ACTIVITY – Copy out every record below with complete accuracy.

§

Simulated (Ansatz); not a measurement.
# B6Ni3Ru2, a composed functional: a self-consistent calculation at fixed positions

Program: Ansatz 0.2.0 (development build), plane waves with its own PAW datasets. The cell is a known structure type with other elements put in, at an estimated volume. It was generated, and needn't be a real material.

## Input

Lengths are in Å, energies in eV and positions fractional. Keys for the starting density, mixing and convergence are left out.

§

WRITTEN REPLY –
Simulated (Ansatz); not a measurement.
# B6Ni3Ru2, a composed functional: a self-consistent calculation at fixed positions

Program: Ansatz 0.2.0 (development build), plane waves with its own PAW datasets. The cell is a known structure type with other elements put in, at an estimated volume. It was generated, and needn't be a real material.

## Input

Lengths are in Å, energies in eV and positions fractional. Keys for the starting density, mixing and convergence are left out.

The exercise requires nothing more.